:: DATA FOR REVIEW ::
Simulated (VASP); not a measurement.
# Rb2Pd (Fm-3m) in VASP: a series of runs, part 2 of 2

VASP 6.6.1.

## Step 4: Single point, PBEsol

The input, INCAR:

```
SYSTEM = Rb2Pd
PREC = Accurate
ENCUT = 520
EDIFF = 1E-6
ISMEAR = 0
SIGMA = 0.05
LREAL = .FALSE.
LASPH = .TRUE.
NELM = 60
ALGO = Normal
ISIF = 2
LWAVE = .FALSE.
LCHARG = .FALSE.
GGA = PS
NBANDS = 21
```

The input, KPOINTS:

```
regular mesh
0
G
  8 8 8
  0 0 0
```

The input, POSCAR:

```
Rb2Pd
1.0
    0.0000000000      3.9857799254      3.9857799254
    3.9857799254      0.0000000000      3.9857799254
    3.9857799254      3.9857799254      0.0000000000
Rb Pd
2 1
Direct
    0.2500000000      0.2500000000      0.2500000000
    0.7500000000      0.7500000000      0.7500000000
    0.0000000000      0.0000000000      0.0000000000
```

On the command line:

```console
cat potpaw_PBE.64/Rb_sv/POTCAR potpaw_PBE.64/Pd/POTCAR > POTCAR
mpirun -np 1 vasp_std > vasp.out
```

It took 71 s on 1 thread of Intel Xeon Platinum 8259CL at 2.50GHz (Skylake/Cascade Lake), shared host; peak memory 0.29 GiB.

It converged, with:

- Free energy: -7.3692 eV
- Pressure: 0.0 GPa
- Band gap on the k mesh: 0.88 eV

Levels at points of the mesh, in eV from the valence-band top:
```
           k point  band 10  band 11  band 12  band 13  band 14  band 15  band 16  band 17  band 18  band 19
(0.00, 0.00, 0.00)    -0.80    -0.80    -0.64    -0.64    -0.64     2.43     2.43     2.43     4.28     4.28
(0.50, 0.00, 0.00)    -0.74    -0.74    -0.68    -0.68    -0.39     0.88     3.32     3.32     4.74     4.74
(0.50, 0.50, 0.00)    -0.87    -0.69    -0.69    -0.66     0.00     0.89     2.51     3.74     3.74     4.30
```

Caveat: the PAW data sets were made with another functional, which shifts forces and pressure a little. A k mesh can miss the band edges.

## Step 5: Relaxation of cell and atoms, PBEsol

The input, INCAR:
:::

### [ACTIVITY]
Both the first line of the records above and the line containing "## Step 5: Relaxation" are to be transcribed exactly, together with every line between them, and nothing else.

### [EXERCISE SOLUTION]
Simulated (VASP); not a measurement.
# Rb2Pd (Fm-3m) in VASP: a series of runs, part 2 of 2

VASP 6.6.1.

## Step 4: Single point, PBEsol

The input, INCAR:

```
SYSTEM = Rb2Pd
PREC = Accurate
ENCUT = 520
EDIFF = 1E-6
ISMEAR = 0
SIGMA = 0.05
LREAL = .FALSE.
LASPH = .TRUE.
NELM = 60
ALGO = Normal
ISIF = 2
LWAVE = .FALSE.
LCHARG = .FALSE.
GGA = PS
NBANDS = 21
```

The input, KPOINTS:

```
regular mesh
0
G
  8 8 8
  0 0 0
```

The input, POSCAR:

```
Rb2Pd
1.0
    0.0000000000      3.9857799254      3.9857799254
    3.9857799254      0.0000000000      3.9857799254
    3.9857799254      3.9857799254      0.0000000000
Rb Pd
2 1
Direct
    0.2500000000      0.2500000000      0.2500000000
    0.7500000000      0.7500000000      0.7500000000
    0.0000000000      0.0000000000      0.0000000000
```

On the command line:

```console
cat potpaw_PBE.64/Rb_sv/POTCAR potpaw_PBE.64/Pd/POTCAR > POTCAR
mpirun -np 1 vasp_std > vasp.out
```

It took 71 s on 1 thread of Intel Xeon Platinum 8259CL at 2.50GHz (Skylake/Cascade Lake), shared host; peak memory 0.29 GiB.

It converged, with:

- Free energy: -7.3692 eV
- Pressure: 0.0 GPa
- Band gap on the k mesh: 0.88 eV

Levels at points of the mesh, in eV from the valence-band top:
```
           k point  band 10  band 11  band 12  band 13  band 14  band 15  band 16  band 17  band 18  band 19
(0.00, 0.00, 0.00)    -0.80    -0.80    -0.64    -0.64    -0.64     2.43     2.43     2.43     4.28     4.28
(0.50, 0.00, 0.00)    -0.74    -0.74    -0.68    -0.68    -0.39     0.88     3.32     3.32     4.74     4.74
(0.50, 0.50, 0.00)    -0.87    -0.69    -0.69    -0.66     0.00     0.89     2.51     3.74     3.74     4.30
```

Caveat: the PAW data sets were made with another functional, which shifts forces and pressure a little. A k mesh can miss the band edges.

## Step 5: Relaxation of cell and atoms, PBEsol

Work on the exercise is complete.